REQUIREMENT
Will you give the material below again, every line exactly as it is?

DATA RECORDS
Start of Block
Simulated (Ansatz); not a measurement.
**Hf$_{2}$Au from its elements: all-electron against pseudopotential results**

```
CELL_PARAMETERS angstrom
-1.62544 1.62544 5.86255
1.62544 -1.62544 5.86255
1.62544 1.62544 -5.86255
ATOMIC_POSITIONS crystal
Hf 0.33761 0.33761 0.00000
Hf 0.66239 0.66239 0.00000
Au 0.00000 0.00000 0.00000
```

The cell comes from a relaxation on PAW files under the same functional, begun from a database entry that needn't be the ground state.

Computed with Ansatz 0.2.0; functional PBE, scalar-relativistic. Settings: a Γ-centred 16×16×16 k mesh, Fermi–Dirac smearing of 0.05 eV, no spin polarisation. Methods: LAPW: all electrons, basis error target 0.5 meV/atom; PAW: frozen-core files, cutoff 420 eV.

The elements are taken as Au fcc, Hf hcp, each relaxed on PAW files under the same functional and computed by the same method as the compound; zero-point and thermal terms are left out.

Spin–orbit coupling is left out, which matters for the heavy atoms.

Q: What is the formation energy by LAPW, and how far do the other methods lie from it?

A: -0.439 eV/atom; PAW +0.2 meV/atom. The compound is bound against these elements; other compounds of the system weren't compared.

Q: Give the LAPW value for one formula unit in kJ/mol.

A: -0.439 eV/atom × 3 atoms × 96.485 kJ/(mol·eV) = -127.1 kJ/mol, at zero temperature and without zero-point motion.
End of Block

EXPECTED ANSWER
Simulated (Ansatz); not a measurement.
**Hf$_{2}$Au from its elements: all-electron against pseudopotential results**

```
CELL_PARAMETERS angstrom
-1.62544 1.62544 5.86255
1.62544 -1.62544 5.86255
1.62544 1.62544 -5.86255
ATOMIC_POSITIONS crystal
Hf 0.33761 0.33761 0.00000
Hf 0.66239 0.66239 0.00000
Au 0.00000 0.00000 0.00000
```

The cell comes from a relaxation on PAW files under the same functional, begun from a database entry that needn't be the ground state.

Computed with Ansatz 0.2.0; functional PBE, scalar-relativistic. Settings: a Γ-centred 16×16×16 k mesh, Fermi–Dirac smearing of 0.05 eV, no spin polarisation. Methods: LAPW: all electrons, basis error target 0.5 meV/atom; PAW: frozen-core files, cutoff 420 eV.

The elements are taken as Au fcc, Hf hcp, each relaxed on PAW files under the same functional and computed by the same method as the compound; zero-point and thermal terms are left out.

Spin–orbit coupling is left out, which matters for the heavy atoms.

Q: What is the formation energy by LAPW, and how far do the other methods lie from it?

A: -0.439 eV/atom; PAW +0.2 meV/atom. The compound is bound against these elements; other compounds of the system weren't compared.

Q: Give the LAPW value for one formula unit in kJ/mol.

A: -0.439 eV/atom × 3 atoms × 96.485 kJ/(mol·eV) = -127.1 kJ/mol, at zero temperature and without zero-point motion.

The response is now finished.